▶ _Input data_:
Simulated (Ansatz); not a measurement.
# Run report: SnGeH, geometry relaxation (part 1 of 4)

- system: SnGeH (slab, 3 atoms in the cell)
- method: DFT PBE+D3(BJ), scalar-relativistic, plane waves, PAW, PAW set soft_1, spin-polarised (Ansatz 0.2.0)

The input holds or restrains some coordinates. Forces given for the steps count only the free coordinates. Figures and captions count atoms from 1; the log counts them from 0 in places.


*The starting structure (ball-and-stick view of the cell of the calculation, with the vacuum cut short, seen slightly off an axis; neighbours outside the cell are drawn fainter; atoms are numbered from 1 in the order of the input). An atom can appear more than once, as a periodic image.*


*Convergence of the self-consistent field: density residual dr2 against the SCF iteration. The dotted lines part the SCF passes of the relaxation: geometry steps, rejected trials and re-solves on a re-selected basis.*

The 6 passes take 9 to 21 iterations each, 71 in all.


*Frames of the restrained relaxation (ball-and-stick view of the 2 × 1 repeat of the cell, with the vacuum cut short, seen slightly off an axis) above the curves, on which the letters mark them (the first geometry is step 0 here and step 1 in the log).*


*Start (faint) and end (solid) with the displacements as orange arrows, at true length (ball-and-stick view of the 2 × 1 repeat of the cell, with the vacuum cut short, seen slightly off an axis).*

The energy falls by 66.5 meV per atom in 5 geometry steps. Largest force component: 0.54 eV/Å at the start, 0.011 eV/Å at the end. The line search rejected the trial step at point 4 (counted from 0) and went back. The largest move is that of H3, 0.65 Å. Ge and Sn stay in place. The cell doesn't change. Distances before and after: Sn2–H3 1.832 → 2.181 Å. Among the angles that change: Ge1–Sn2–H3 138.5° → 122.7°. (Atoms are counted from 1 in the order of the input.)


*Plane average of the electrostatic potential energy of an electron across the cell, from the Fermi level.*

▶ _Activity_: Give back exactly the lines from the first line of the records through the line holding "- method: DFT", including both of those lines and leaving out all others.

▶ _Answer area_:
Simulated (Ansatz); not a measurement.
# Run report: SnGeH, geometry relaxation (part 1 of 4)

- system: SnGeH (slab, 3 atoms in the cell)
- method: DFT PBE+D3(BJ), scalar-relativistic, plane waves, PAW, PAW set soft_1, spin-polarised (Ansatz 0.2.0)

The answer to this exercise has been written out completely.